☆ ☆ ☆ ☆ ☆

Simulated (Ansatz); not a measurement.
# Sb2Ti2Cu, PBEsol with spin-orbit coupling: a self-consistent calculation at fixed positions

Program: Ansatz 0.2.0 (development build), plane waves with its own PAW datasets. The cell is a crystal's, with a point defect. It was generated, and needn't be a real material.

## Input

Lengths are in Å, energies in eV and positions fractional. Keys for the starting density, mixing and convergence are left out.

☆ ☆ ☆ ☆ ☆

• TASK ITEM:
Copy exactly the lines from the top of the entries through the line with "# Sb2Ti2Cu, PBEsol" in it, please, keeping both ends and adding nothing.

• EXERCISE RESPONSE:
Simulated (Ansatz); not a measurement.
# Sb2Ti2Cu, PBEsol with spin-orbit coupling: a self-consistent calculation at fixed positions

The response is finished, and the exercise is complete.